- - - -
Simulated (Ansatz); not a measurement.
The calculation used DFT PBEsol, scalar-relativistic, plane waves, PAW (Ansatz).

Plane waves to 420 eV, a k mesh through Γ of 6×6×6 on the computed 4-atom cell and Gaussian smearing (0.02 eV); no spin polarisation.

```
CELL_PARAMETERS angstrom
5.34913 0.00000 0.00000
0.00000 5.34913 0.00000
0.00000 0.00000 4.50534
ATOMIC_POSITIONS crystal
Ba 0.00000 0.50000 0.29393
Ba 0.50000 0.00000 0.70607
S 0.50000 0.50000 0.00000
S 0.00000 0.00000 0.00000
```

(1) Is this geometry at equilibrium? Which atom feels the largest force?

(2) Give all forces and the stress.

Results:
- - - -

REQUIREMENT
Line by line, retype the data exactly as written.

EXERCISE RESULT
Simulated (Ansatz); not a measurement.
The calculation used DFT PBEsol, scalar-relativistic, plane waves, PAW (Ansatz).

Plane waves to 420 eV, a k mesh through Γ of 6×6×6 on the computed 4-atom cell and Gaussian smearing (0.02 eV); no spin polarisation.

```
CELL_PARAMETERS angstrom
5.34913 0.00000 0.00000
0.00000 5.34913 0.00000
0.00000 0.00000 4.50534
ATOMIC_POSITIONS crystal
Ba 0.00000 0.50000 0.29393
Ba 0.50000 0.00000 0.70607
S 0.50000 0.50000 0.00000
S 0.00000 0.00000 0.00000
```

(1) Is this geometry at equilibrium? Which atom feels the largest force?

(2) Give all forces and the stress.

Results:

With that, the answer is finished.